_LISTED ENTRIES_
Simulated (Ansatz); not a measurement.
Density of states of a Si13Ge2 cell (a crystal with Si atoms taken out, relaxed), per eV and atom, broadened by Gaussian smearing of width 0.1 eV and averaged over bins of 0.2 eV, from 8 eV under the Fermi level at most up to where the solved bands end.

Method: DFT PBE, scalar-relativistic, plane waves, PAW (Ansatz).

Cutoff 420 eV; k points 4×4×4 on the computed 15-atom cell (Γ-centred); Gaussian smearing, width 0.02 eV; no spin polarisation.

_WORK TASK_
Please output the material above exactly as it reads.

_ANSWER SECTION_
Simulated (Ansatz); not a measurement.
Density of states of a Si13Ge2 cell (a crystal with Si atoms taken out, relaxed), per eV and atom, broadened by Gaussian smearing of width 0.1 eV and averaged over bins of 0.2 eV, from 8 eV under the Fermi level at most up to where the solved bands end.

Method: DFT PBE, scalar-relativistic, plane waves, PAW (Ansatz).

Cutoff 420 eV; k points 4×4×4 on the computed 15-atom cell (Γ-centred); Gaussian smearing, width 0.02 eV; no spin polarisation.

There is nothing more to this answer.